Required action = Would you print the records as they stand, down to the last character?

Data for review =

□ □ □

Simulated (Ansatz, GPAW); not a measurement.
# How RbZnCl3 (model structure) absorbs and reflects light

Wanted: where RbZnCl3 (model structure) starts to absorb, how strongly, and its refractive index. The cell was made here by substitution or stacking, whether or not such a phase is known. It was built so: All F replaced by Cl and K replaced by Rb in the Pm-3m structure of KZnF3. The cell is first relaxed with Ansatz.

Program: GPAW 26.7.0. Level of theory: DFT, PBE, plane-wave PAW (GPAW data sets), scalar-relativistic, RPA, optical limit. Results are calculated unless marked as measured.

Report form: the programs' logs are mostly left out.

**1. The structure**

□ □ □

Problem solution =
Simulated (Ansatz, GPAW); not a measurement.
# How RbZnCl3 (model structure) absorbs and reflects light

Wanted: where RbZnCl3 (model structure) starts to absorb, how strongly, and its refractive index. The cell was made here by substitution or stacking, whether or not such a phase is known. It was built so: All F replaced by Cl and K replaced by Rb in the Pm-3m structure of KZnF3. The cell is first relaxed with Ansatz.

Program: GPAW 26.7.0. Level of theory: DFT, PBE, plane-wave PAW (GPAW data sets), scalar-relativistic, RPA, optical limit. Results are calculated unless marked as measured.

Report form: the programs' logs are mostly left out.

**1. The structure**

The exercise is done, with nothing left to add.